# REQUIREMENT
When you reach the line containing "6 KOH(g) → 3 H2O(g) + O3(g) + 6 K(g)" in the entries below, start writing out each line exactly, and stop after the line containing "943.0 | -40.21 |".

------------

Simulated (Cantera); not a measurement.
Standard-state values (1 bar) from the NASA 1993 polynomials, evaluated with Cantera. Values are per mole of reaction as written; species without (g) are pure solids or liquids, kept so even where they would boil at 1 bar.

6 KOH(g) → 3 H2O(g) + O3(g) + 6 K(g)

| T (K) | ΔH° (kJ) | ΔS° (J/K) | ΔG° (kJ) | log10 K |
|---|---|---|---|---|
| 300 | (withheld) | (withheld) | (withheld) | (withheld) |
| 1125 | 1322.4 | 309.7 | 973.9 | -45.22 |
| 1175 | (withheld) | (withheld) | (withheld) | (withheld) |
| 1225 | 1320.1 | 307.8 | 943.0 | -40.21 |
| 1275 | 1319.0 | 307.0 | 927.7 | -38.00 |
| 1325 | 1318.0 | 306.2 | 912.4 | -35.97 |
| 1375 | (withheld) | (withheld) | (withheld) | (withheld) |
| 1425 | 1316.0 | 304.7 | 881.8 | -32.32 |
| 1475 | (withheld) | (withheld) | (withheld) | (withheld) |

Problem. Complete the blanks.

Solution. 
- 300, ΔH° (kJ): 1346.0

------------

# EXERCISE ANSWER
6 KOH(g) → 3 H2O(g) + O3(g) + 6 K(g)

| T (K) | ΔH° (kJ) | ΔS° (J/K) | ΔG° (kJ) | log10 K |
|---|---|---|---|---|
| 300 | (withheld) | (withheld) | (withheld) | (withheld) |
| 1125 | 1322.4 | 309.7 | 973.9 | -45.22 |
| 1175 | (withheld) | (withheld) | (withheld) | (withheld) |
| 1225 | 1320.1 | 307.8 | 943.0 | -40.21 |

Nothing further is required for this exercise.